TASK ITEM
Set every record down again, exactly and completely.

* * * * * * * * *

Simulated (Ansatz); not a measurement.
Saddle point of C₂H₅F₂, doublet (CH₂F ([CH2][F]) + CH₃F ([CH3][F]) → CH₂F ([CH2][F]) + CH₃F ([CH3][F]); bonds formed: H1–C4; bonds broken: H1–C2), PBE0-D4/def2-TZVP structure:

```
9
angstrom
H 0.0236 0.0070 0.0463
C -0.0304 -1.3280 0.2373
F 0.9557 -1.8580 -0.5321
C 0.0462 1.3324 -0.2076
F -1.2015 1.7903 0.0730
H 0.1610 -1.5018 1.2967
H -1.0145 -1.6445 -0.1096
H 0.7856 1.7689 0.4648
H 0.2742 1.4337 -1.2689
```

* * * * * * * * *

RESPONSE BOX
Simulated (Ansatz); not a measurement.
Saddle point of C₂H₅F₂, doublet (CH₂F ([CH2][F]) + CH₃F ([CH3][F]) → CH₂F ([CH2][F]) + CH₃F ([CH3][F]); bonds formed: H1–C4; bonds broken: H1–C2), PBE0-D4/def2-TZVP structure:

```
9
angstrom
H 0.0236 0.0070 0.0463
C -0.0304 -1.3280 0.2373
F 0.9557 -1.8580 -0.5321
C 0.0462 1.3324 -0.2076
F -1.2015 1.7903 0.0730
H 0.1610 -1.5018 1.2967
H -1.0145 -1.6445 -0.1096
H 0.7856 1.7689 0.4648
H 0.2742 1.4337 -1.2689
```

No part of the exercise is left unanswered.